• **EXERCISE**
Each line of the data has to be retyped exactly as it is.

··········

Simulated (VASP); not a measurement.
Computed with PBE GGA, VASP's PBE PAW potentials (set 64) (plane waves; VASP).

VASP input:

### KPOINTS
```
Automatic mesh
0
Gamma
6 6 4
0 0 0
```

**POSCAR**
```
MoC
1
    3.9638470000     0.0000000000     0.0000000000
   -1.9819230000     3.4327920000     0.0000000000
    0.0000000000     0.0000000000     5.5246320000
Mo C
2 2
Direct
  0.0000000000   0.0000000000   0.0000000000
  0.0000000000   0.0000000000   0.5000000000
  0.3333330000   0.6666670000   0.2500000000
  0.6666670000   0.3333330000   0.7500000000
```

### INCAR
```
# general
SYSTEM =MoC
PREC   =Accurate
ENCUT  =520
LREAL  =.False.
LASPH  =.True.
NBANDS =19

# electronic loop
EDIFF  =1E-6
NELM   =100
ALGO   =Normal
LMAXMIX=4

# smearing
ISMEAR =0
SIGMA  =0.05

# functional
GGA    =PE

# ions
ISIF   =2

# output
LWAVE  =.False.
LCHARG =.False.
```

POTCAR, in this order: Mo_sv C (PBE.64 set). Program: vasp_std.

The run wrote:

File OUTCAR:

··········

• **RESPONSE**
Simulated (VASP); not a measurement.
Computed with PBE GGA, VASP's PBE PAW potentials (set 64) (plane waves; VASP).

VASP input:

### KPOINTS
```
Automatic mesh
0
Gamma
6 6 4
0 0 0
```

**POSCAR**
```
MoC
1
    3.9638470000     0.0000000000     0.0000000000
   -1.9819230000     3.4327920000     0.0000000000
    0.0000000000     0.0000000000     5.5246320000
Mo C
2 2
Direct
  0.0000000000   0.0000000000   0.0000000000
  0.0000000000   0.0000000000   0.5000000000
  0.3333330000   0.6666670000   0.2500000000
  0.6666670000   0.3333330000   0.7500000000
```

### INCAR
```
# general
SYSTEM =MoC
PREC   =Accurate
ENCUT  =520
LREAL  =.False.
LASPH  =.True.
NBANDS =19

# electronic loop
EDIFF  =1E-6
NELM   =100
ALGO   =Normal
LMAXMIX=4

# smearing
ISMEAR =0
SIGMA  =0.05

# functional
GGA    =PE

# ions
ISIF   =2

# output
LWAVE  =.False.
LCHARG =.False.
```

POTCAR, in this order: Mo_sv C (PBE.64 set). Program: vasp_std.

The run wrote:

File OUTCAR:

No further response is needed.